== == ==
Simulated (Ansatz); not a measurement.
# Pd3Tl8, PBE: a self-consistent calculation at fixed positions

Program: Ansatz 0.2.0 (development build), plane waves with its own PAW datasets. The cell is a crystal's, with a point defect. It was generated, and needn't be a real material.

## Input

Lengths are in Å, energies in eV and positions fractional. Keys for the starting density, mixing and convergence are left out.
== == ==

WORK REQUEST:
Take the data above and reproduce it exactly.

ANSWER SPACE:
Simulated (Ansatz); not a measurement.
# Pd3Tl8, PBE: a self-consistent calculation at fixed positions

Program: Ansatz 0.2.0 (development build), plane waves with its own PAW datasets. The cell is a crystal's, with a point defect. It was generated, and needn't be a real material.

## Input

Lengths are in Å, energies in eV and positions fractional. Keys for the starting density, mixing and convergence are left out.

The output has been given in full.